TASK ITEM: Please restate the material below word for word, from the first line through the one that contains "SIESTA run on", inclusive.

INFORMATION SHOWN:
==================================================

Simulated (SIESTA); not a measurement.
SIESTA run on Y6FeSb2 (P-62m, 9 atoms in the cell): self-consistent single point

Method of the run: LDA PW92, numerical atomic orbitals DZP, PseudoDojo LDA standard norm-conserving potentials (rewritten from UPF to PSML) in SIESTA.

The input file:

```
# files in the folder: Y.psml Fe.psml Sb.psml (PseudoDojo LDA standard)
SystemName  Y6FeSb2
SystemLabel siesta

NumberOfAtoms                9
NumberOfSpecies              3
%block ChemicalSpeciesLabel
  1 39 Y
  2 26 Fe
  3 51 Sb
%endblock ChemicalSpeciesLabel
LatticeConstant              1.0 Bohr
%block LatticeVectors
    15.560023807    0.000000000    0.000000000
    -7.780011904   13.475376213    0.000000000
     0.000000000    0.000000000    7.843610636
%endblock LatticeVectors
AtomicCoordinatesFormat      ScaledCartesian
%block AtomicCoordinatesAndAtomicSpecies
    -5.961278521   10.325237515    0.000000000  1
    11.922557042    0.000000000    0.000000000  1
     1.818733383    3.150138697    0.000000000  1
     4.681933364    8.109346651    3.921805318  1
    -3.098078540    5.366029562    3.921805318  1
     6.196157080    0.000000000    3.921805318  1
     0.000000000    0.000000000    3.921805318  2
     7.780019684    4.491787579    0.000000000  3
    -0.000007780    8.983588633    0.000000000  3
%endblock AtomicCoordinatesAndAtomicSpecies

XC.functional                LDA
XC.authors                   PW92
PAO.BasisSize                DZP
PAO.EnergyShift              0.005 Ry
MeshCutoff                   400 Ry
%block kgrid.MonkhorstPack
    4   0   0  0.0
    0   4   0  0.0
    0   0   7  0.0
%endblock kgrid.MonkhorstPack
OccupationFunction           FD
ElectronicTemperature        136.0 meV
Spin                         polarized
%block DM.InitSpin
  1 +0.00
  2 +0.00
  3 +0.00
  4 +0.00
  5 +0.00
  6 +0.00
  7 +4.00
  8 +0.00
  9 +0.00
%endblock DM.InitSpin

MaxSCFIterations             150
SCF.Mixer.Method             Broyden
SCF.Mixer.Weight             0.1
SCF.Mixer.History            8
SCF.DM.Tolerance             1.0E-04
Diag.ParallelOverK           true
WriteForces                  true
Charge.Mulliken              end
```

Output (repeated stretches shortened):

==================================================

ANSWER BOX:
Simulated (SIESTA); not a measurement.
SIESTA run on Y6FeSb2 (P-62m, 9 atoms in the cell): self-consistent single point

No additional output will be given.